# Information supplied
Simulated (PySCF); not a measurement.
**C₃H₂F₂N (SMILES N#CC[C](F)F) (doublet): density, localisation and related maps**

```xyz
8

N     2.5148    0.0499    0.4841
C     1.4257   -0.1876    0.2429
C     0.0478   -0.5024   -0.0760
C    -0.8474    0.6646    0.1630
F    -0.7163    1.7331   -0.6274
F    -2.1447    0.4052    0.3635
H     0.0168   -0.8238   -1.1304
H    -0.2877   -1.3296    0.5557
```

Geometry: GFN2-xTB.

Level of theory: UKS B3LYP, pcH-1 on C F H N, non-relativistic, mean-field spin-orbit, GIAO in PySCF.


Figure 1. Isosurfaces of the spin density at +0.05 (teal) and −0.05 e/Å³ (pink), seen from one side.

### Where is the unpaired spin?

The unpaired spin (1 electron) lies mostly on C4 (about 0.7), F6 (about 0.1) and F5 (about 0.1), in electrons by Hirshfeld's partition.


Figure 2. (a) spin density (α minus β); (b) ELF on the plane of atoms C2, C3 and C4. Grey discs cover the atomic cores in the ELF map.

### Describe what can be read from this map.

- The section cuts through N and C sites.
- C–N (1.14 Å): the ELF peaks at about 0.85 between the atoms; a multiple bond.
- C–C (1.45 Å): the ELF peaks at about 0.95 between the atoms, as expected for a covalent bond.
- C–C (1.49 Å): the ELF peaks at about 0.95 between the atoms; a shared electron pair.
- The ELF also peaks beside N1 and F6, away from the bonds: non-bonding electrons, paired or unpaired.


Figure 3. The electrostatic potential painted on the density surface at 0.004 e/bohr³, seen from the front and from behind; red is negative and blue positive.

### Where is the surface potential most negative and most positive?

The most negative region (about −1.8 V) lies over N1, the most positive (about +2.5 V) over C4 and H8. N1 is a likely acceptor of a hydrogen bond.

# Brief
Out of the data above, transcribe exactly and only the lines starting with the line that has "- C–N (1.14" and going on through the line that has "- The ELF also", both included.

# Task response
- C–N (1.14 Å): the ELF peaks at about 0.85 between the atoms; a multiple bond.
- C–C (1.45 Å): the ELF peaks at about 0.95 between the atoms, as expected for a covalent bond.
- C–C (1.49 Å): the ELF peaks at about 0.95 between the atoms; a shared electron pair.
- The ELF also peaks beside N1 and F6, away from the bonds: non-bonding electrons, paired or unpaired.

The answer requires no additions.